Brief:
Below is a set of records. Repeat all of them exactly.

Information shown:
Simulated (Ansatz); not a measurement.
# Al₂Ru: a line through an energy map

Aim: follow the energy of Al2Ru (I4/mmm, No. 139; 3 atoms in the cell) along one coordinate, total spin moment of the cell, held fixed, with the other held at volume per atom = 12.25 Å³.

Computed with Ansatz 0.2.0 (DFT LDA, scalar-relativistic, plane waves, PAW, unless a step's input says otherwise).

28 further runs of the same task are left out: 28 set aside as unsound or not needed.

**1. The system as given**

Written answer:
Simulated (Ansatz); not a measurement.
# Al₂Ru: a line through an energy map

Aim: follow the energy of Al2Ru (I4/mmm, No. 139; 3 atoms in the cell) along one coordinate, total spin moment of the cell, held fixed, with the other held at volume per atom = 12.25 Å³.

Computed with Ansatz 0.2.0 (DFT LDA, scalar-relativistic, plane waves, PAW, unless a step's input says otherwise).

28 further runs of the same task are left out: 28 set aside as unsound or not needed.

**1. The system as given**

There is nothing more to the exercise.